Activity: The records that follow must be repeated verbatim, every one of them.

Supplied entries:
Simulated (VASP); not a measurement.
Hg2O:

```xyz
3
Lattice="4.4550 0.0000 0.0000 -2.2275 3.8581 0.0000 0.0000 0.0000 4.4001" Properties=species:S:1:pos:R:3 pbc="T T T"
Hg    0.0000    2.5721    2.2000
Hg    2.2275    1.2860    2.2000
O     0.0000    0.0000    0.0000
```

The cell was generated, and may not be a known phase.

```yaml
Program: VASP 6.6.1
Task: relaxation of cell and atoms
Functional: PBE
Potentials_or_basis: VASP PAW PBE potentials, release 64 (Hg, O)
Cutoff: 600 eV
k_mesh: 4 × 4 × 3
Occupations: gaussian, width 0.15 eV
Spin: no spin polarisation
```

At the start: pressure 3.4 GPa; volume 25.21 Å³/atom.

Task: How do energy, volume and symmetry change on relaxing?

Response box:
Simulated (VASP); not a measurement.
Hg2O:

```xyz
3
Lattice="4.4550 0.0000 0.0000 -2.2275 3.8581 0.0000 0.0000 0.0000 4.4001" Properties=species:S:1:pos:R:3 pbc="T T T"
Hg    0.0000    2.5721    2.2000
Hg    2.2275    1.2860    2.2000
O     0.0000    0.0000    0.0000
```

The cell was generated, and may not be a known phase.

```yaml
Program: VASP 6.6.1
Task: relaxation of cell and atoms
Functional: PBE
Potentials_or_basis: VASP PAW PBE potentials, release 64 (Hg, O)
Cutoff: 600 eV
k_mesh: 4 × 4 × 3
Occupations: gaussian, width 0.15 eV
Spin: no spin polarisation
```

At the start: pressure 3.4 GPa; volume 25.21 Å³/atom.

Task: How do energy, volume and symmetry change on relaxing?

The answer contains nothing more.